* * * * * * *
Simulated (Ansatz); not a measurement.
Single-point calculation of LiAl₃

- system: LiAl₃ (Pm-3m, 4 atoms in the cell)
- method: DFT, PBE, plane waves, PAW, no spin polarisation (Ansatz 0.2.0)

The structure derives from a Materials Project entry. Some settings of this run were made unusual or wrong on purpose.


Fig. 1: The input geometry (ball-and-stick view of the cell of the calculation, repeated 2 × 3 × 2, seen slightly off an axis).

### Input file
* * * * * * *

* _WORK INSTRUCTION_: Write out every record shown above, word for word.

* _PROBLEM SOLUTION_:
Simulated (Ansatz); not a measurement.
Single-point calculation of LiAl₃

- system: LiAl₃ (Pm-3m, 4 atoms in the cell)
- method: DFT, PBE, plane waves, PAW, no spin polarisation (Ansatz 0.2.0)

The structure derives from a Materials Project entry. Some settings of this run were made unusual or wrong on purpose.


Fig. 1: The input geometry (ball-and-stick view of the cell of the calculation, repeated 2 × 3 × 2, seen slightly off an axis).

### Input file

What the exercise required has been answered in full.